→ **Extracted information**
# # # #

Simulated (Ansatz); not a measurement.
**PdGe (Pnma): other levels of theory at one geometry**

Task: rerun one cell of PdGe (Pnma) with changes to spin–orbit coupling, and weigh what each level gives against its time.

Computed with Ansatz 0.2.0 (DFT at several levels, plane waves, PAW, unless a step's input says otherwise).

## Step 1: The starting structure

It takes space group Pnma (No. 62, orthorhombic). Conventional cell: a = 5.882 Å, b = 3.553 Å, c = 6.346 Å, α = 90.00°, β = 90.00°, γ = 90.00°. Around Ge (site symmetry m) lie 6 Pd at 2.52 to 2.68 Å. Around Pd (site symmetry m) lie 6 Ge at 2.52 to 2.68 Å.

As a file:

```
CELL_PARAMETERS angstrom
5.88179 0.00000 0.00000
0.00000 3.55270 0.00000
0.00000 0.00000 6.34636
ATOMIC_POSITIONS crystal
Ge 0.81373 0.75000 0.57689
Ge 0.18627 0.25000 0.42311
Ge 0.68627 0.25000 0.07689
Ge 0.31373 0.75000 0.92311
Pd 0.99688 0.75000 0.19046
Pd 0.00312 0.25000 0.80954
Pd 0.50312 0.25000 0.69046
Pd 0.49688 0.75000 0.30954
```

# # # #

Please transcribe the records above in full, keeping every word.

Simulated (Ansatz); not a measurement.
**PdGe (Pnma): other levels of theory at one geometry**

Task: rerun one cell of PdGe (Pnma) with changes to spin–orbit coupling, and weigh what each level gives against its time.

Computed with Ansatz 0.2.0 (DFT at several levels, plane waves, PAW, unless a step's input says otherwise).

## Step 1: The starting structure

It takes space group Pnma (No. 62, orthorhombic). Conventional cell: a = 5.882 Å, b = 3.553 Å, c = 6.346 Å, α = 90.00°, β = 90.00°, γ = 90.00°. Around Ge (site symmetry m) lie 6 Pd at 2.52 to 2.68 Å. Around Pd (site symmetry m) lie 6 Ge at 2.52 to 2.68 Å.

As a file:

```
CELL_PARAMETERS angstrom
5.88179 0.00000 0.00000
0.00000 3.55270 0.00000
0.00000 0.00000 6.34636
ATOMIC_POSITIONS crystal
Ge 0.81373 0.75000 0.57689
Ge 0.18627 0.25000 0.42311
Ge 0.68627 0.25000 0.07689
Ge 0.31373 0.75000 0.92311
Pd 0.99688 0.75000 0.19046
Pd 0.00312 0.25000 0.80954
Pd 0.50312 0.25000 0.69046
Pd 0.49688 0.75000 0.30954
```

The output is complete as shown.